==== Dataset content ====
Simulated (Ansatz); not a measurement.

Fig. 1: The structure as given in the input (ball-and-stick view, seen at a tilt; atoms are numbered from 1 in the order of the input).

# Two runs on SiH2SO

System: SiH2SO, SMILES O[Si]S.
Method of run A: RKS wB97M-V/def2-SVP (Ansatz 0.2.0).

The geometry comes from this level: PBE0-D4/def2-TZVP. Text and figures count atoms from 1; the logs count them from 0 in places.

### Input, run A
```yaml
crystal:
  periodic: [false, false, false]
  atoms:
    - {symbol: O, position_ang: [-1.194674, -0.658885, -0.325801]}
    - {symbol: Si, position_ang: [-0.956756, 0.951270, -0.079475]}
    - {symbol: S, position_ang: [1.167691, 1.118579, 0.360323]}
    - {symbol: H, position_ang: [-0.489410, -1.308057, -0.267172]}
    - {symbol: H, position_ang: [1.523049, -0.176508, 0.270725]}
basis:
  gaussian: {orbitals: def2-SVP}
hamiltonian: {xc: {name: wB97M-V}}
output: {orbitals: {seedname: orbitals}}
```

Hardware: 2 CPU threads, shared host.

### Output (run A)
====

**Task item**
Return the span of lines in the data above that opens at the line with "The geometry comes" and closes at the line with "Hardware: 2 CPU threads, shared host.", exactly, ends included, nothing else.

**Answer area**
The geometry comes from this level: PBE0-D4/def2-TZVP. Text and figures count atoms from 1; the logs count them from 0 in places.

### Input, run A
```yaml
crystal:
  periodic: [false, false, false]
  atoms:
    - {symbol: O, position_ang: [-1.194674, -0.658885, -0.325801]}
    - {symbol: Si, position_ang: [-0.956756, 0.951270, -0.079475]}
    - {symbol: S, position_ang: [1.167691, 1.118579, 0.360323]}
    - {symbol: H, position_ang: [-0.489410, -1.308057, -0.267172]}
    - {symbol: H, position_ang: [1.523049, -0.176508, 0.270725]}
basis:
  gaussian: {orbitals: def2-SVP}
hamiltonian: {xc: {name: wB97M-V}}
output: {orbitals: {seedname: orbitals}}
```

Hardware: 2 CPU threads, shared host.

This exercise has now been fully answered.